▶ **Given information**
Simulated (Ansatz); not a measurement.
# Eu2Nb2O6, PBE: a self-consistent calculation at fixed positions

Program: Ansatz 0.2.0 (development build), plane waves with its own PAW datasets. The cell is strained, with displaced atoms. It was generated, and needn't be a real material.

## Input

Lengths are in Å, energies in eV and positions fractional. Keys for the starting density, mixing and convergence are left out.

▶ **Requirement**
The answer must be the data above, repeated exactly as it stands.

▶ **Answer box**
Simulated (Ansatz); not a measurement.
# Eu2Nb2O6, PBE: a self-consistent calculation at fixed positions

Program: Ansatz 0.2.0 (development build), plane waves with its own PAW datasets. The cell is strained, with displaced atoms. It was generated, and needn't be a real material.

## Input

Lengths are in Å, energies in eV and positions fractional. Keys for the starting density, mixing and convergence are left out.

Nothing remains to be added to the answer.